» **Available data**
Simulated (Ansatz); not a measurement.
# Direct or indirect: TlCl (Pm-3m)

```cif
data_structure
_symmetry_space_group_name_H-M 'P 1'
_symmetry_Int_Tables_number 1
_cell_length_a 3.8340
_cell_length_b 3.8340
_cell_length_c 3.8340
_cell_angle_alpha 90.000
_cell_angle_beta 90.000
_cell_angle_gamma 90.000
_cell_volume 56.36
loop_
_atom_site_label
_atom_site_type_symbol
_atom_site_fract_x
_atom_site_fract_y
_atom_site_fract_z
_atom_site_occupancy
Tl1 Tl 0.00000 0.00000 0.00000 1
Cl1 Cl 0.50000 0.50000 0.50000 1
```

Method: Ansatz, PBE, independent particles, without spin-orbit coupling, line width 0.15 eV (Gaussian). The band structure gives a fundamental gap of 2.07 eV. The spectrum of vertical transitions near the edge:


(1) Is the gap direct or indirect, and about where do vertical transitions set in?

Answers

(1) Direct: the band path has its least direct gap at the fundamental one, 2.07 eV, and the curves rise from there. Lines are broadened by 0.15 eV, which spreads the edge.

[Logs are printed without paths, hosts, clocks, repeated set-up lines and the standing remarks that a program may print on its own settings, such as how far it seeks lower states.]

» **Work instruction**
From the records above, quote only the lines running from the line with "(1) Is the gap" to the line with "(1) Direct: the", both lines included.

» **Task response**
(1) Is the gap direct or indirect, and about where do vertical transitions set in?

Answers

(1) Direct: the band path has its least direct gap at the fundamental one, 2.07 eV, and the curves rise from there. Lines are broadened by 0.15 eV, which spreads the edge.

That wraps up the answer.